Work order:
Each record that follows is to be output in full, precisely as written.

....................
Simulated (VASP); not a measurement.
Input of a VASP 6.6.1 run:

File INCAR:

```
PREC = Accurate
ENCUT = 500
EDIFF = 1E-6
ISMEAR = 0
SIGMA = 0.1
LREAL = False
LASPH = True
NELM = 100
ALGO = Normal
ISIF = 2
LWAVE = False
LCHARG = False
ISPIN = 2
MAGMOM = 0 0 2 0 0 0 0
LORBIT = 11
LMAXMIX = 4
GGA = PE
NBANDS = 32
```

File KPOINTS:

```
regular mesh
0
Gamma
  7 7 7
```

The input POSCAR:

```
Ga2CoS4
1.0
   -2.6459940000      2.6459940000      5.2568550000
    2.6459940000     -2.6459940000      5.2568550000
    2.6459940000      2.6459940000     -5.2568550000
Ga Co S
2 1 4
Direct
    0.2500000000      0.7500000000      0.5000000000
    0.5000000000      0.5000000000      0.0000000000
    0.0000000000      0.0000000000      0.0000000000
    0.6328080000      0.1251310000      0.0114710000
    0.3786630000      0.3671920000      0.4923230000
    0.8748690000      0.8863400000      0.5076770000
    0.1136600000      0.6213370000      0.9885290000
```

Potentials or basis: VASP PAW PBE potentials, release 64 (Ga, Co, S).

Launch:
....................

Task output:
Simulated (VASP); not a measurement.
Input of a VASP 6.6.1 run:

File INCAR:

```
PREC = Accurate
ENCUT = 500
EDIFF = 1E-6
ISMEAR = 0
SIGMA = 0.1
LREAL = False
LASPH = True
NELM = 100
ALGO = Normal
ISIF = 2
LWAVE = False
LCHARG = False
ISPIN = 2
MAGMOM = 0 0 2 0 0 0 0
LORBIT = 11
LMAXMIX = 4
GGA = PE
NBANDS = 32
```

File KPOINTS:

```
regular mesh
0
Gamma
  7 7 7
```

The input POSCAR:

```
Ga2CoS4
1.0
   -2.6459940000      2.6459940000      5.2568550000
    2.6459940000     -2.6459940000      5.2568550000
    2.6459940000      2.6459940000     -5.2568550000
Ga Co S
2 1 4
Direct
    0.2500000000      0.7500000000      0.5000000000
    0.5000000000      0.5000000000      0.0000000000
    0.0000000000      0.0000000000      0.0000000000
    0.6328080000      0.1251310000      0.0114710000
    0.3786630000      0.3671920000      0.4923230000
    0.8748690000      0.8863400000      0.5076770000
    0.1136600000      0.6213370000      0.9885290000
```

Potentials or basis: VASP PAW PBE potentials, release 64 (Ga, Co, S).

Launch:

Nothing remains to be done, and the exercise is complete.